INFORMATION GIVEN:
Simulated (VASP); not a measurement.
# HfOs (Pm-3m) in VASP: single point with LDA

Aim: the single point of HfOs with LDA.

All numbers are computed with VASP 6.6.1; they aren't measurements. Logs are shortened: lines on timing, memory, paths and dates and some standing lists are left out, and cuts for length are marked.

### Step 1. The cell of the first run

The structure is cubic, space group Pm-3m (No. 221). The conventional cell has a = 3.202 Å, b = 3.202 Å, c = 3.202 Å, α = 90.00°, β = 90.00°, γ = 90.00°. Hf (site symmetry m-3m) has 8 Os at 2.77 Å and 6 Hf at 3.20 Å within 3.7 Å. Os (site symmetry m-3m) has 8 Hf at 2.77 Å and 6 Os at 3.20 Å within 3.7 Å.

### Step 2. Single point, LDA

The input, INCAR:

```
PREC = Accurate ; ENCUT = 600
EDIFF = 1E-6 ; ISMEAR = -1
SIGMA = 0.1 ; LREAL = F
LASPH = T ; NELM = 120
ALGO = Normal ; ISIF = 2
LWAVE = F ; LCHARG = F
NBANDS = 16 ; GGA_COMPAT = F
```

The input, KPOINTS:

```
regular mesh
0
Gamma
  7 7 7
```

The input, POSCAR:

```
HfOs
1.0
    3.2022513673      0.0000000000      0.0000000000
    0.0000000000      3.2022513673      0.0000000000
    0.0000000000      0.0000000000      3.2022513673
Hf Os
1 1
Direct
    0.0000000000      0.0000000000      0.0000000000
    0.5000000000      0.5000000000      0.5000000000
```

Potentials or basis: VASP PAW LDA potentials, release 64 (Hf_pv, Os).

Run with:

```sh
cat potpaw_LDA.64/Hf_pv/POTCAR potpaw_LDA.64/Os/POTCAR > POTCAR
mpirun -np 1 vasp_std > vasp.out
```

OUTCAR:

WORK ITEM:
Using the records above, restate word for word the lines from the one with "Aim: the single point of HfOs with LDA." through the one with "### Step 1. The cell of the first run", both included.

YOUR RESPONSE:
Aim: the single point of HfOs with LDA.

All numbers are computed with VASP 6.6.1; they aren't measurements. Logs are shortened: lines on timing, memory, paths and dates and some standing lists are left out, and cuts for length are marked.

### Step 1. The cell of the first run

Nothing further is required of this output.